* [DATASET EXTRACT]
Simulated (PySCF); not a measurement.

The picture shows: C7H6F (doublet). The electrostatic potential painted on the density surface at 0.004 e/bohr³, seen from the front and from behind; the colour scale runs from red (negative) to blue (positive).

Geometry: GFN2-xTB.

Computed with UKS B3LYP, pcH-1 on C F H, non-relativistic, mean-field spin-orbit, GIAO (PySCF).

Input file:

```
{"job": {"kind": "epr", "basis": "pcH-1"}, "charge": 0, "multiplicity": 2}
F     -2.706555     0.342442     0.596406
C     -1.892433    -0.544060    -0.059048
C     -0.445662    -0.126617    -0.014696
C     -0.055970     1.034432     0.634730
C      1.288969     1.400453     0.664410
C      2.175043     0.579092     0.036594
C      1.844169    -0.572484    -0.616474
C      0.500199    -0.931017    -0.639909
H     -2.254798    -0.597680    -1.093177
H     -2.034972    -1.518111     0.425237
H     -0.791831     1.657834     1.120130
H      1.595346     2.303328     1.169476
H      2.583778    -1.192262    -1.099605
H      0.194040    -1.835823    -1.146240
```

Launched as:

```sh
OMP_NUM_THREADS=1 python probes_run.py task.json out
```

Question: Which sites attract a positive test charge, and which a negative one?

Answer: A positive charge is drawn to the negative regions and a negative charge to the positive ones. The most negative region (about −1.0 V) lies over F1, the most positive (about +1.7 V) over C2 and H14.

* [BRIEF] Going back over the entries above, copy word for word every line from the one that has "The picture shows: C7H6F" on through the one that has "Question: Which sites".

* [EXPECTED ANSWER]
The picture shows: C7H6F (doublet). The electrostatic potential painted on the density surface at 0.004 e/bohr³, seen from the front and from behind; the colour scale runs from red (negative) to blue (positive).

Geometry: GFN2-xTB.

Computed with UKS B3LYP, pcH-1 on C F H, non-relativistic, mean-field spin-orbit, GIAO (PySCF).

Input file:

```
{"job": {"kind": "epr", "basis": "pcH-1"}, "charge": 0, "multiplicity": 2}
F     -2.706555     0.342442     0.596406
C     -1.892433    -0.544060    -0.059048
C     -0.445662    -0.126617    -0.014696
C     -0.055970     1.034432     0.634730
C      1.288969     1.400453     0.664410
C      2.175043     0.579092     0.036594
C      1.844169    -0.572484    -0.616474
C      0.500199    -0.931017    -0.639909
H     -2.254798    -0.597680    -1.093177
H     -2.034972    -1.518111     0.425237
H     -0.791831     1.657834     1.120130
H      1.595346     2.303328     1.169476
H      2.583778    -1.192262    -1.099605
H      0.194040    -1.835823    -1.146240
```

Launched as:

```sh
OMP_NUM_THREADS=1 python probes_run.py task.json out
```

Question: Which sites attract a positive test charge, and which a negative one?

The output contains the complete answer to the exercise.